Transcribe the listing below from its opening line up to and including the line that contains "The calculation used"; reproduce nothing else.

#### SUPPLIED INFORMATION:
====

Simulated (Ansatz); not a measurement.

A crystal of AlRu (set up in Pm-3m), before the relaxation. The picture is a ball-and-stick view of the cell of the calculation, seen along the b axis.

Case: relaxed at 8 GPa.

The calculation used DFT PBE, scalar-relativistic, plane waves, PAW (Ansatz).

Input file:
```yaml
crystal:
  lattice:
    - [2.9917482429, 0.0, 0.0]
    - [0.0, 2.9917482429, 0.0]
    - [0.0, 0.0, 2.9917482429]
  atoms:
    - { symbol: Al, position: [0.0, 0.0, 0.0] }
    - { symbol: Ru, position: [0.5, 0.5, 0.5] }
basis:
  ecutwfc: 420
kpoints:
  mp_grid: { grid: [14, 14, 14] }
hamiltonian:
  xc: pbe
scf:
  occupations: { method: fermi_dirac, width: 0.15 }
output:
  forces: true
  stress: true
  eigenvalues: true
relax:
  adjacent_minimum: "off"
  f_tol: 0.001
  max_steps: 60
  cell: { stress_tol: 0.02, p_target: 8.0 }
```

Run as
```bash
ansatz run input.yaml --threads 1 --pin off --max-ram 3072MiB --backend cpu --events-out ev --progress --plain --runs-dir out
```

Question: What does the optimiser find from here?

====

#### RESPONSE:
Simulated (Ansatz); not a measurement.

A crystal of AlRu (set up in Pm-3m), before the relaxation. The picture is a ball-and-stick view of the cell of the calculation, seen along the b axis.

Case: relaxed at 8 GPa.

The calculation used DFT PBE, scalar-relativistic, plane waves, PAW (Ansatz).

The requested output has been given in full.